===== STUDY MATERIAL
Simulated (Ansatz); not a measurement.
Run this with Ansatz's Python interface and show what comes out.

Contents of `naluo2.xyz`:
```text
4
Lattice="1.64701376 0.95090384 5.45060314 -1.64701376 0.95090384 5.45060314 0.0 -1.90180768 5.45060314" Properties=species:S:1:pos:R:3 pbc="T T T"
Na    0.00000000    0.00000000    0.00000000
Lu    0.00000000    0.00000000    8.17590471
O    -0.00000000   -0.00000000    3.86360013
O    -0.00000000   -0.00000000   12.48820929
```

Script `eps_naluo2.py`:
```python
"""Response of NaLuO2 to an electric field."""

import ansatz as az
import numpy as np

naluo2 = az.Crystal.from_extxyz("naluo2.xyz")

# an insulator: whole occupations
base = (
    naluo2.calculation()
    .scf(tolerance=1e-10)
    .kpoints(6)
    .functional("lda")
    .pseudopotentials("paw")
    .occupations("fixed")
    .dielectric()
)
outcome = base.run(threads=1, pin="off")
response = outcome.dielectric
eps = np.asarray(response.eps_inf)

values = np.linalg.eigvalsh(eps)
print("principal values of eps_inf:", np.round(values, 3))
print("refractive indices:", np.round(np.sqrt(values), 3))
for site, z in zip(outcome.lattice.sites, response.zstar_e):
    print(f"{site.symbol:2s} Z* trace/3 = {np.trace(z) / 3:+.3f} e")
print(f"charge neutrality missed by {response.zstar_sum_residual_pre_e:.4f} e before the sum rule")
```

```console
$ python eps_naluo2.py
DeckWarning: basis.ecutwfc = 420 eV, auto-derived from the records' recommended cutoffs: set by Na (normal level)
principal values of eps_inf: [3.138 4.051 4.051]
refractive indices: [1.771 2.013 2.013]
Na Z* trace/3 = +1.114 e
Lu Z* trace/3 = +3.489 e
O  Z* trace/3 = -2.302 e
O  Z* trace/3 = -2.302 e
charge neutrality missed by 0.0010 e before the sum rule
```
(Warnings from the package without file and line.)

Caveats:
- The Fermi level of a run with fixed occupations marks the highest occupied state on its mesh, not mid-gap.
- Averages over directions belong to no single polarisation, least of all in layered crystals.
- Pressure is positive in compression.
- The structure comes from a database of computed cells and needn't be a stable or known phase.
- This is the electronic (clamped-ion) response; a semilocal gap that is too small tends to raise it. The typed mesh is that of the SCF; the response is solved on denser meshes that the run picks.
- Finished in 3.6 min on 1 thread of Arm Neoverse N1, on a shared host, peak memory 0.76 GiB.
==========

**BRIEF**
Through the line that contains "- The structure", copy the material above exactly, beginning at its first line and including nothing more.

**TASK RESULT**
Simulated (Ansatz); not a measurement.
Run this with Ansatz's Python interface and show what comes out.

Contents of `naluo2.xyz`:
```text
4
Lattice="1.64701376 0.95090384 5.45060314 -1.64701376 0.95090384 5.45060314 0.0 -1.90180768 5.45060314" Properties=species:S:1:pos:R:3 pbc="T T T"
Na    0.00000000    0.00000000    0.00000000
Lu    0.00000000    0.00000000    8.17590471
O    -0.00000000   -0.00000000    3.86360013
O    -0.00000000   -0.00000000   12.48820929
```

Script `eps_naluo2.py`:
```python
"""Response of NaLuO2 to an electric field."""

import ansatz as az
import numpy as np

naluo2 = az.Crystal.from_extxyz("naluo2.xyz")

# an insulator: whole occupations
base = (
    naluo2.calculation()
    .scf(tolerance=1e-10)
    .kpoints(6)
    .functional("lda")
    .pseudopotentials("paw")
    .occupations("fixed")
    .dielectric()
)
outcome = base.run(threads=1, pin="off")
response = outcome.dielectric
eps = np.asarray(response.eps_inf)

values = np.linalg.eigvalsh(eps)
print("principal values of eps_inf:", np.round(values, 3))
print("refractive indices:", np.round(np.sqrt(values), 3))
for site, z in zip(outcome.lattice.sites, response.zstar_e):
    print(f"{site.symbol:2s} Z* trace/3 = {np.trace(z) / 3:+.3f} e")
print(f"charge neutrality missed by {response.zstar_sum_residual_pre_e:.4f} e before the sum rule")
```

```console
$ python eps_naluo2.py
DeckWarning: basis.ecutwfc = 420 eV, auto-derived from the records' recommended cutoffs: set by Na (normal level)
principal values of eps_inf: [3.138 4.051 4.051]
refractive indices: [1.771 2.013 2.013]
Na Z* trace/3 = +1.114 e
Lu Z* trace/3 = +3.489 e
O  Z* trace/3 = -2.302 e
O  Z* trace/3 = -2.302 e
charge neutrality missed by 0.0010 e before the sum rule
```
(Warnings from the package without file and line.)

Caveats:
- The Fermi level of a run with fixed occupations marks the highest occupied state on its mesh, not mid-gap.
- Averages over directions belong to no single polarisation, least of all in layered crystals.
- Pressure is positive in compression.
- The structure comes from a database of computed cells and needn't be a stable or known phase.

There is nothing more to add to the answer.